(Beginning of Given information)

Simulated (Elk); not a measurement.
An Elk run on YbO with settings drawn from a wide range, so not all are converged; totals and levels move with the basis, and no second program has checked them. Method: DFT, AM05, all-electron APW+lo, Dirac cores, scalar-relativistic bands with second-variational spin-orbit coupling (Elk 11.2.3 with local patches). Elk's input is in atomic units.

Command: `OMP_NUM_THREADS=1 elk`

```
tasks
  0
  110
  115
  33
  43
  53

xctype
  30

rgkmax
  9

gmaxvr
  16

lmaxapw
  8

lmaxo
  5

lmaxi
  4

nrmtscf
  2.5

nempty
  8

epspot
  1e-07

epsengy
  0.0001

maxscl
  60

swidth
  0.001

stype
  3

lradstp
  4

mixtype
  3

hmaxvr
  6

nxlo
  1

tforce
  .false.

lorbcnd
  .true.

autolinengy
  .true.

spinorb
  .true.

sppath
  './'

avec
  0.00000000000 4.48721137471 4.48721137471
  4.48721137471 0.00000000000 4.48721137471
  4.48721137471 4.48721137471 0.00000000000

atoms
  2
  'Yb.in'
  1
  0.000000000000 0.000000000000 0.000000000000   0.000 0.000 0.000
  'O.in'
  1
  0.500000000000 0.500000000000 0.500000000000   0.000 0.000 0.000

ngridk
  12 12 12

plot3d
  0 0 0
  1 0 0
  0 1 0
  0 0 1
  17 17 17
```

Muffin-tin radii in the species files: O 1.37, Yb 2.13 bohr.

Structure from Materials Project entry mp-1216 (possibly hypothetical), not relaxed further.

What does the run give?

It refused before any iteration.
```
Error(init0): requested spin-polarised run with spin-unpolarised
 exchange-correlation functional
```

(End of Given information)

◆ Assignment ◆
Print every line of the listing shown above, exactly.

◆ Written solution ◆
Simulated (Elk); not a measurement.
An Elk run on YbO with settings drawn from a wide range, so not all are converged; totals and levels move with the basis, and no second program has checked them. Method: DFT, AM05, all-electron APW+lo, Dirac cores, scalar-relativistic bands with second-variational spin-orbit coupling (Elk 11.2.3 with local patches). Elk's input is in atomic units.

Command: `OMP_NUM_THREADS=1 elk`

```
tasks
  0
  110
  115
  33
  43
  53

xctype
  30

rgkmax
  9

gmaxvr
  16

lmaxapw
  8

lmaxo
  5

lmaxi
  4

nrmtscf
  2.5

nempty
  8

epspot
  1e-07

epsengy
  0.0001

maxscl
  60

swidth
  0.001

stype
  3

lradstp
  4

mixtype
  3

hmaxvr
  6

nxlo
  1

tforce
  .false.

lorbcnd
  .true.

autolinengy
  .true.

spinorb
  .true.

sppath
  './'

avec
  0.00000000000 4.48721137471 4.48721137471
  4.48721137471 0.00000000000 4.48721137471
  4.48721137471 4.48721137471 0.00000000000

atoms
  2
  'Yb.in'
  1
  0.000000000000 0.000000000000 0.000000000000   0.000 0.000 0.000
  'O.in'
  1
  0.500000000000 0.500000000000 0.500000000000   0.000 0.000 0.000

ngridk
  12 12 12

plot3d
  0 0 0
  1 0 0
  0 1 0
  0 0 1
  17 17 17
```

Muffin-tin radii in the species files: O 1.37, Yb 2.13 bohr.

Structure from Materials Project entry mp-1216 (possibly hypothetical), not relaxed further.

What does the run give?

It refused before any iteration.
```
Error(init0): requested spin-polarised run with spin-unpolarised
 exchange-correlation functional
```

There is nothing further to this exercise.